Required action ->
Down to the final line, print the records again exactly.

Data for review below:
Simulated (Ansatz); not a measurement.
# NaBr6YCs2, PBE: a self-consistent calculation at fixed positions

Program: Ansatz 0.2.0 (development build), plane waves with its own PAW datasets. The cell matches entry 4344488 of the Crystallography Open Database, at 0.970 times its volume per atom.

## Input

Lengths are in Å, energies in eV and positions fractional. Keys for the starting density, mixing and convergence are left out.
End of Data for review.

Written reply ->
Simulated (Ansatz); not a measurement.
# NaBr6YCs2, PBE: a self-consistent calculation at fixed positions

Program: Ansatz 0.2.0 (development build), plane waves with its own PAW datasets. The cell matches entry 4344488 of the Crystallography Open Database, at 0.970 times its volume per atom.

## Input

Lengths are in Å, energies in eV and positions fractional. Keys for the starting density, mixing and convergence are left out.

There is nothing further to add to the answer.